*** Provided records

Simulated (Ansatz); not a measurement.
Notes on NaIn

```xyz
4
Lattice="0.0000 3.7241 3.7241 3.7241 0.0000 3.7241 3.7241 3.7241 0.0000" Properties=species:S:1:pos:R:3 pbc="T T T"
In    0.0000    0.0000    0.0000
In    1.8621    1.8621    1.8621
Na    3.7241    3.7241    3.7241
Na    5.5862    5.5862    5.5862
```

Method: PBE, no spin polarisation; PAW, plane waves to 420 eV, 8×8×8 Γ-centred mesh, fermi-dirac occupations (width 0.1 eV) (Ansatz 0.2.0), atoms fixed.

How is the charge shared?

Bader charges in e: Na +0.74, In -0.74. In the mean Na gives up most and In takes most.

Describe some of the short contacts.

******

Brief:
From the records above, please extract every line and repeat it exactly.

Response:
Simulated (Ansatz); not a measurement.
Notes on NaIn

```xyz
4
Lattice="0.0000 3.7241 3.7241 3.7241 0.0000 3.7241 3.7241 3.7241 0.0000" Properties=species:S:1:pos:R:3 pbc="T T T"
In    0.0000    0.0000    0.0000
In    1.8621    1.8621    1.8621
Na    3.7241    3.7241    3.7241
Na    5.5862    5.5862    5.5862
```

Method: PBE, no spin polarisation; PAW, plane waves to 420 eV, 8×8×8 Γ-centred mesh, fermi-dirac occupations (width 0.1 eV) (Ansatz 0.2.0), atoms fixed.

How is the charge shared?

Bader charges in e: Na +0.74, In -0.74. In the mean Na gives up most and In takes most.

Describe some of the short contacts.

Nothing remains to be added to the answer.